Work instruction ▸
Locate the line bearing "67.3 | -12.88 |" in the material below, then reproduce it and each following line up to and including the line bearing "The cell is".

##### Listed entries #####
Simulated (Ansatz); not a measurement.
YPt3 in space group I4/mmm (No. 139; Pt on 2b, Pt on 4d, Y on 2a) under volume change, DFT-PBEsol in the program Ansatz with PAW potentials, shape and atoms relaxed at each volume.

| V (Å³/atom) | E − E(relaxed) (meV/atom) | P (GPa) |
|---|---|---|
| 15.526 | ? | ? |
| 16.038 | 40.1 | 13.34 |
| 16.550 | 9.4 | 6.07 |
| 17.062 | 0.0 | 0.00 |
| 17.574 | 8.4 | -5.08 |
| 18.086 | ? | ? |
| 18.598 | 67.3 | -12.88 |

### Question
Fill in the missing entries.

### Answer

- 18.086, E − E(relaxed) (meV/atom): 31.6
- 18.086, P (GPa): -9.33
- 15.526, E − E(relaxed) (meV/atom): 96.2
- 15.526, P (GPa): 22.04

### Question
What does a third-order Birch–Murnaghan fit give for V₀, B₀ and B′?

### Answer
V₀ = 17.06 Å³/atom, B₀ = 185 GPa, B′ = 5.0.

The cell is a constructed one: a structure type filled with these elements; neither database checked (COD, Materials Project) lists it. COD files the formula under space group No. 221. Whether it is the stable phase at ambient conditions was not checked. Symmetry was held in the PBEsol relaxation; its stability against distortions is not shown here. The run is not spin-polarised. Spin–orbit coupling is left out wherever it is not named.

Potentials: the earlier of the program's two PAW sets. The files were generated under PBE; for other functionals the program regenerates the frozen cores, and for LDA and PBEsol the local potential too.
#####

Written response ▸
| 18.598 | 67.3 | -12.88 |

### Question
Fill in the missing entries.

### Answer

- 18.086, E − E(relaxed) (meV/atom): 31.6
- 18.086, P (GPa): -9.33
- 15.526, E − E(relaxed) (meV/atom): 96.2
- 15.526, P (GPa): 22.04

### Question
What does a third-order Birch–Murnaghan fit give for V₀, B₀ and B′?

### Answer
V₀ = 17.06 Å³/atom, B₀ = 185 GPa, B′ = 5.0.

The cell is a constructed one: a structure type filled with these elements; neither database checked (COD, Materials Project) lists it. COD files the formula under space group No. 221. Whether it is the stable phase at ambient conditions was not checked. Symmetry was held in the PBEsol relaxation; its stability against distortions is not shown here. The run is not spin-polarised. Spin–orbit coupling is left out wherever it is not named.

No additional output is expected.